========================

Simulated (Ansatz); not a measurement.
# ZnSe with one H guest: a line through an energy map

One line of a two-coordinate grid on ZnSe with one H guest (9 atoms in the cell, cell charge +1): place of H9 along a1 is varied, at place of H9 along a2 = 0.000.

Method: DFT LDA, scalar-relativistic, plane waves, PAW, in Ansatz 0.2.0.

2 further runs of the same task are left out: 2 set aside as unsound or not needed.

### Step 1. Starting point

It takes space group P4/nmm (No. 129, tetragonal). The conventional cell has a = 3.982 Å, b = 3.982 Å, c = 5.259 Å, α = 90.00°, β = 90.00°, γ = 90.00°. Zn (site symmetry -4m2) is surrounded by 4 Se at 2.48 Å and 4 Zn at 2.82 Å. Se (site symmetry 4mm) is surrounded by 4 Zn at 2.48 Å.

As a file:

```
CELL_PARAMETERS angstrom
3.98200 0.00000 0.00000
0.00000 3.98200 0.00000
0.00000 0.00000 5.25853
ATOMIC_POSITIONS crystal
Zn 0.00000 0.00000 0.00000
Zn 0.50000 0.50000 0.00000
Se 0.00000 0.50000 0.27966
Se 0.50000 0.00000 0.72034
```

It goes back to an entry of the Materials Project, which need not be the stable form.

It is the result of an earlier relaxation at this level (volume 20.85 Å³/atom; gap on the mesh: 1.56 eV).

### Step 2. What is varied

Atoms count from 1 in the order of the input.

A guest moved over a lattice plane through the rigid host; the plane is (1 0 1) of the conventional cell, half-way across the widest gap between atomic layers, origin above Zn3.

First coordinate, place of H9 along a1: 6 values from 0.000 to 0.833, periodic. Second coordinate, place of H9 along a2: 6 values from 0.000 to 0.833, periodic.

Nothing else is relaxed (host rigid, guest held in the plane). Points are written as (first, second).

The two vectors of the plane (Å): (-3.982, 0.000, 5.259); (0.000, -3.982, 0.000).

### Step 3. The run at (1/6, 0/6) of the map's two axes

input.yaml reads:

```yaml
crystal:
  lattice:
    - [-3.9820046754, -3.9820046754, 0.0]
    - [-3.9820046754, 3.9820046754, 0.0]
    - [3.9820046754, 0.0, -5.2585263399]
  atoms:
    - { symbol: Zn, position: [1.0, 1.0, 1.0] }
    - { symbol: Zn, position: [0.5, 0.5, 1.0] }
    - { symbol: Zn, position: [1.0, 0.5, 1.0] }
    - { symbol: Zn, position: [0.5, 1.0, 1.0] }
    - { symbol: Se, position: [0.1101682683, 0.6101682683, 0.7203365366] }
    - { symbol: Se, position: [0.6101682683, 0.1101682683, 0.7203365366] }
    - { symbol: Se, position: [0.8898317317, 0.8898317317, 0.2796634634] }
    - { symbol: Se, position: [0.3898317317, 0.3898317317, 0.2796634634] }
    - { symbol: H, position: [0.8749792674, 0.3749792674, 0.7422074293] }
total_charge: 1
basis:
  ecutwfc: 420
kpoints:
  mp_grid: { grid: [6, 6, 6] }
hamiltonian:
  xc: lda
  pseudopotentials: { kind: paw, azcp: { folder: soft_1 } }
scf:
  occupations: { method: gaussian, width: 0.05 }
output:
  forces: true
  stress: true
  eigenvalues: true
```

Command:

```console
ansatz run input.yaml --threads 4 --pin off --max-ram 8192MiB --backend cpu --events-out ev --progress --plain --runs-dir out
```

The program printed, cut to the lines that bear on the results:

========================

_Work request_
What is asked for is an exact copy of the lines above from the one containing "It goes back" through the one containing "Nothing else is", and only those.

_Result_
It goes back to an entry of the Materials Project, which need not be the stable form.

It is the result of an earlier relaxation at this level (volume 20.85 Å³/atom; gap on the mesh: 1.56 eV).

### Step 2. What is varied

Atoms count from 1 in the order of the input.

A guest moved over a lattice plane through the rigid host; the plane is (1 0 1) of the conventional cell, half-way across the widest gap between atomic layers, origin above Zn3.

First coordinate, place of H9 along a1: 6 values from 0.000 to 0.833, periodic. Second coordinate, place of H9 along a2: 6 values from 0.000 to 0.833, periodic.

Nothing else is relaxed (host rigid, guest held in the plane). Points are written as (first, second).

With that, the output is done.